_Required action_: The lines wanted run from the first one below through the one with "Result: Co–Co at". Return them exactly.

_Data_:
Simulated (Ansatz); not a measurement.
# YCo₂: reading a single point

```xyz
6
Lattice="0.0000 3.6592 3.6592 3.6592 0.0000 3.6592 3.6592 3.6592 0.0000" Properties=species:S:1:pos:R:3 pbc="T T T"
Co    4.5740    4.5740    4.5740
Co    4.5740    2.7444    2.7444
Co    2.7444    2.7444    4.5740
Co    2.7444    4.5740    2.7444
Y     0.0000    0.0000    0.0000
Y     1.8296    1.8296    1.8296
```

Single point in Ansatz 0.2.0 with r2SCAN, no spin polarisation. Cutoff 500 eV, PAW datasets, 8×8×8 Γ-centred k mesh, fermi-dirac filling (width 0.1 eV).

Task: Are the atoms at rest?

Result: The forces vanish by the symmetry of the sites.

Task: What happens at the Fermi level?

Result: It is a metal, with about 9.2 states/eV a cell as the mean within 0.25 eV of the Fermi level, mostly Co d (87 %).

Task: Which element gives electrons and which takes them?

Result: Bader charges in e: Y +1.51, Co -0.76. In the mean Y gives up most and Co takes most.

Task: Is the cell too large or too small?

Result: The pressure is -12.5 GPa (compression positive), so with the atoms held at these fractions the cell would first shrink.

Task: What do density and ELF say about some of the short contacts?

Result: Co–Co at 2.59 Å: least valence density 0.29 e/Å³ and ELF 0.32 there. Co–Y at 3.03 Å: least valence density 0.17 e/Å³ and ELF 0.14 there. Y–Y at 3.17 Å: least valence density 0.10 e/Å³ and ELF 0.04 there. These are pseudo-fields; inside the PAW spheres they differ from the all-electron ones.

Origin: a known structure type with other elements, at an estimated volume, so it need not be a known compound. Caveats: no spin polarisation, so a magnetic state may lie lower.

_Answer box_:
Simulated (Ansatz); not a measurement.
# YCo₂: reading a single point

```xyz
6
Lattice="0.0000 3.6592 3.6592 3.6592 0.0000 3.6592 3.6592 3.6592 0.0000" Properties=species:S:1:pos:R:3 pbc="T T T"
Co    4.5740    4.5740    4.5740
Co    4.5740    2.7444    2.7444
Co    2.7444    2.7444    4.5740
Co    2.7444    4.5740    2.7444
Y     0.0000    0.0000    0.0000
Y     1.8296    1.8296    1.8296
```

Single point in Ansatz 0.2.0 with r2SCAN, no spin polarisation. Cutoff 500 eV, PAW datasets, 8×8×8 Γ-centred k mesh, fermi-dirac filling (width 0.1 eV).

Task: Are the atoms at rest?

Result: The forces vanish by the symmetry of the sites.

Task: What happens at the Fermi level?

Result: It is a metal, with about 9.2 states/eV a cell as the mean within 0.25 eV of the Fermi level, mostly Co d (87 %).

Task: Which element gives electrons and which takes them?

Result: Bader charges in e: Y +1.51, Co -0.76. In the mean Y gives up most and Co takes most.

Task: Is the cell too large or too small?

Result: The pressure is -12.5 GPa (compression positive), so with the atoms held at these fractions the cell would first shrink.

Task: What do density and ELF say about some of the short contacts?

Result: Co–Co at 2.59 Å: least valence density 0.29 e/Å³ and ELF 0.32 there. Co–Y at 3.03 Å: least valence density 0.17 e/Å³ and ELF 0.14 there. Y–Y at 3.17 Å: least valence density 0.10 e/Å³ and ELF 0.04 there. These are pseudo-fields; inside the PAW spheres they differ from the all-electron ones.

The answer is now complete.